- - -

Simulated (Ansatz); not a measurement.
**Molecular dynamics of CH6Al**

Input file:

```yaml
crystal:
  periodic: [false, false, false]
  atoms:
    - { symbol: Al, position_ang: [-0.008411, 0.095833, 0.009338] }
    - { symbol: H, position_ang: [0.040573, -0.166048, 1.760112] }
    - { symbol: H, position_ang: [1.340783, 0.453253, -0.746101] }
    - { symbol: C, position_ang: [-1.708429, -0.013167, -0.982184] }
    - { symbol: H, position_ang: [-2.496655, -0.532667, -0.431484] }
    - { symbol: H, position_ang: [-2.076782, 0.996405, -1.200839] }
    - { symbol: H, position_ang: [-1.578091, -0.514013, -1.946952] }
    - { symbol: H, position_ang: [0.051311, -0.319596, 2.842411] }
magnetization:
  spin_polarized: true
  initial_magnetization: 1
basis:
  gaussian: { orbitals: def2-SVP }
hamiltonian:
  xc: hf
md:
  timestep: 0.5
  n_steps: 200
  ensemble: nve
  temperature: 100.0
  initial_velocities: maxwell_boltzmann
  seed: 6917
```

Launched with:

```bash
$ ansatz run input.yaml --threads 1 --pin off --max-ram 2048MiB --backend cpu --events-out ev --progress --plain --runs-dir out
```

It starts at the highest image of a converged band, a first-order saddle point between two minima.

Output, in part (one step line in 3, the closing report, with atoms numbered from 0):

- - -

Work item
Your output should consist solely of the lines from the beginning of the entries through the line containing "It starts at", reproduced exactly.

Response
Simulated (Ansatz); not a measurement.
**Molecular dynamics of CH6Al**

Input file:

```yaml
crystal:
  periodic: [false, false, false]
  atoms:
    - { symbol: Al, position_ang: [-0.008411, 0.095833, 0.009338] }
    - { symbol: H, position_ang: [0.040573, -0.166048, 1.760112] }
    - { symbol: H, position_ang: [1.340783, 0.453253, -0.746101] }
    - { symbol: C, position_ang: [-1.708429, -0.013167, -0.982184] }
    - { symbol: H, position_ang: [-2.496655, -0.532667, -0.431484] }
    - { symbol: H, position_ang: [-2.076782, 0.996405, -1.200839] }
    - { symbol: H, position_ang: [-1.578091, -0.514013, -1.946952] }
    - { symbol: H, position_ang: [0.051311, -0.319596, 2.842411] }
magnetization:
  spin_polarized: true
  initial_magnetization: 1
basis:
  gaussian: { orbitals: def2-SVP }
hamiltonian:
  xc: hf
md:
  timestep: 0.5
  n_steps: 200
  ensemble: nve
  temperature: 100.0
  initial_velocities: maxwell_boltzmann
  seed: 6917
```

Launched with:

```bash
$ ansatz run input.yaml --threads 1 --pin off --max-ram 2048MiB --backend cpu --events-out ev --progress --plain --runs-dir out
```

It starts at the highest image of a converged band, a first-order saddle point between two minima.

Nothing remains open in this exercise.